- [ACTION ITEM]: Write the records out again. Match them exactly.

- [DATASET ENTRIES]:
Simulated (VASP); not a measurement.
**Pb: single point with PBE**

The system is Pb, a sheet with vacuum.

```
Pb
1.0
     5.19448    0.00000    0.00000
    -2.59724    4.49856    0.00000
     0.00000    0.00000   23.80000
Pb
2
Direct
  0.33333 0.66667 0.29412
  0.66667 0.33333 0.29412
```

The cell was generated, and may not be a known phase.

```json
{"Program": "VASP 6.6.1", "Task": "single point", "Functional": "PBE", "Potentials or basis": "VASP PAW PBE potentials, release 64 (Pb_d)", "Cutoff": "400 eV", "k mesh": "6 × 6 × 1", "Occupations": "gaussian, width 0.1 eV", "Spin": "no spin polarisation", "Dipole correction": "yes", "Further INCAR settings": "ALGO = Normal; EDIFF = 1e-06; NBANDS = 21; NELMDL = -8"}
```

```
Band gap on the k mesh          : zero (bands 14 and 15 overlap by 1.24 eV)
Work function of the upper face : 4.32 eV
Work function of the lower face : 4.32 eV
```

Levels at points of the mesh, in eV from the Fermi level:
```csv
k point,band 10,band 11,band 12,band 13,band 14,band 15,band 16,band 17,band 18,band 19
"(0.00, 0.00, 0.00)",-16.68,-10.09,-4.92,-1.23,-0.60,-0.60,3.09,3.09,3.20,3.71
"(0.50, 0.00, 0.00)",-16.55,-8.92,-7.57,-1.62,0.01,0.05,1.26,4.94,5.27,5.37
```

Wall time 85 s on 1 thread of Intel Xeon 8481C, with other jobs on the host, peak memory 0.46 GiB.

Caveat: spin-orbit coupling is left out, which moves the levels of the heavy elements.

- [EXERCISE RESULT]:
Simulated (VASP); not a measurement.
**Pb: single point with PBE**

The system is Pb, a sheet with vacuum.

```
Pb
1.0
     5.19448    0.00000    0.00000
    -2.59724    4.49856    0.00000
     0.00000    0.00000   23.80000
Pb
2
Direct
  0.33333 0.66667 0.29412
  0.66667 0.33333 0.29412
```

The cell was generated, and may not be a known phase.

```json
{"Program": "VASP 6.6.1", "Task": "single point", "Functional": "PBE", "Potentials or basis": "VASP PAW PBE potentials, release 64 (Pb_d)", "Cutoff": "400 eV", "k mesh": "6 × 6 × 1", "Occupations": "gaussian, width 0.1 eV", "Spin": "no spin polarisation", "Dipole correction": "yes", "Further INCAR settings": "ALGO = Normal; EDIFF = 1e-06; NBANDS = 21; NELMDL = -8"}
```

```
Band gap on the k mesh          : zero (bands 14 and 15 overlap by 1.24 eV)
Work function of the upper face : 4.32 eV
Work function of the lower face : 4.32 eV
```

Levels at points of the mesh, in eV from the Fermi level:
```csv
k point,band 10,band 11,band 12,band 13,band 14,band 15,band 16,band 17,band 18,band 19
"(0.00, 0.00, 0.00)",-16.68,-10.09,-4.92,-1.23,-0.60,-0.60,3.09,3.09,3.20,3.71
"(0.50, 0.00, 0.00)",-16.55,-8.92,-7.57,-1.62,0.01,0.05,1.26,4.94,5.27,5.37
```

Wall time 85 s on 1 thread of Intel Xeon 8481C, with other jobs on the host, peak memory 0.46 GiB.

Caveat: spin-orbit coupling is left out, which moves the levels of the heavy elements.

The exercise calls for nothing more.